- [ACTION ITEM]: Exactly as written, copy the lines of the data below from the first through the one containing "C3H5NO− has 10".

- [DATASET EXTRACT]:
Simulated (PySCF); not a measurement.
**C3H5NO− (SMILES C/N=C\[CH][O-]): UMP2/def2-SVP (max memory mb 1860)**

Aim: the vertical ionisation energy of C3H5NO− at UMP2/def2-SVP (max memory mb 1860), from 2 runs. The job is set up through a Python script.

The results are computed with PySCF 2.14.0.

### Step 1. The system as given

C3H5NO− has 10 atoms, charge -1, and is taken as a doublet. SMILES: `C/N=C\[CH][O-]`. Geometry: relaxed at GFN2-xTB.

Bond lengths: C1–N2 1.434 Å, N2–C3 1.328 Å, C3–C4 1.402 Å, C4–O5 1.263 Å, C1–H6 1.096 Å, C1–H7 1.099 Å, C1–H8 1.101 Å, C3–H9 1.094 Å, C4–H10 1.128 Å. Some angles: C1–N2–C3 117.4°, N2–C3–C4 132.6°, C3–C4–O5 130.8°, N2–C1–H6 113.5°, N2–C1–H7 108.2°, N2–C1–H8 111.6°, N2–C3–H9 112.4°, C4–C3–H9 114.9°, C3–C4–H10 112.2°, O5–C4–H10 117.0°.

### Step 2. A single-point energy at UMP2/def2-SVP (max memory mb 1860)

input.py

- [ANSWER SECTION]:
Simulated (PySCF); not a measurement.
**C3H5NO− (SMILES C/N=C\[CH][O-]): UMP2/def2-SVP (max memory mb 1860)**

Aim: the vertical ionisation energy of C3H5NO− at UMP2/def2-SVP (max memory mb 1860), from 2 runs. The job is set up through a Python script.

The results are computed with PySCF 2.14.0.

### Step 1. The system as given

C3H5NO− has 10 atoms, charge -1, and is taken as a doublet. SMILES: `C/N=C\[CH][O-]`. Geometry: relaxed at GFN2-xTB.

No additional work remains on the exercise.